Work order: Return every line of the listing below, unchanged, from its first line to the line holding "on the effect?**", that line included.

===============

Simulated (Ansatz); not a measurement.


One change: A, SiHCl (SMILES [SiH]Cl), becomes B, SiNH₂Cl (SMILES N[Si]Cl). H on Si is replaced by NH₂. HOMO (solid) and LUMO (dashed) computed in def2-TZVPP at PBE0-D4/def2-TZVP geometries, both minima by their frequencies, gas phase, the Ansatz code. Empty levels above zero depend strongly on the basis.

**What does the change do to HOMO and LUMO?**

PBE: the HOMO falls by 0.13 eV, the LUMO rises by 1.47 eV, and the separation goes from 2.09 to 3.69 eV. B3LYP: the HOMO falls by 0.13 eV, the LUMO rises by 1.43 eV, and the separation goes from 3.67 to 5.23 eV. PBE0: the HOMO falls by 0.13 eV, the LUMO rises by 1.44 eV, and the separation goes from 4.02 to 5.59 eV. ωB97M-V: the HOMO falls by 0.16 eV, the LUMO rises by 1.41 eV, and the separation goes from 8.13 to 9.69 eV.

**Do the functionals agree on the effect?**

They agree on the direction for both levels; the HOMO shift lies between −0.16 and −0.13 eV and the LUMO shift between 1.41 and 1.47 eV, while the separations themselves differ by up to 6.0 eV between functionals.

===============

Exercise answer:
Simulated (Ansatz); not a measurement.


One change: A, SiHCl (SMILES [SiH]Cl), becomes B, SiNH₂Cl (SMILES N[Si]Cl). H on Si is replaced by NH₂. HOMO (solid) and LUMO (dashed) computed in def2-TZVPP at PBE0-D4/def2-TZVP geometries, both minima by their frequencies, gas phase, the Ansatz code. Empty levels above zero depend strongly on the basis.

**What does the change do to HOMO and LUMO?**

PBE: the HOMO falls by 0.13 eV, the LUMO rises by 1.47 eV, and the separation goes from 2.09 to 3.69 eV. B3LYP: the HOMO falls by 0.13 eV, the LUMO rises by 1.43 eV, and the separation goes from 3.67 to 5.23 eV. PBE0: the HOMO falls by 0.13 eV, the LUMO rises by 1.44 eV, and the separation goes from 4.02 to 5.59 eV. ωB97M-V: the HOMO falls by 0.16 eV, the LUMO rises by 1.41 eV, and the separation goes from 8.13 to 9.69 eV.

**Do the functionals agree on the effect?**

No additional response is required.